EXERCISE DATA.
+ + + +

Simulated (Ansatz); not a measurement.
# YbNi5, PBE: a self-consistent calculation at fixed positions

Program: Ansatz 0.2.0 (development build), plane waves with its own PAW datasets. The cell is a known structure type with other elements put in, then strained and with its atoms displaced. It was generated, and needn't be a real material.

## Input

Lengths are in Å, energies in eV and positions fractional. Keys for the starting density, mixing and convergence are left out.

+ + + +

WORK REQUEST. Only the lines from the first line of the material above through the line that contains "# YbNi5, PBE: a" should be quoted, each one exactly.

EXPECTED ANSWER.
Simulated (Ansatz); not a measurement.
# YbNi5, PBE: a self-consistent calculation at fixed positions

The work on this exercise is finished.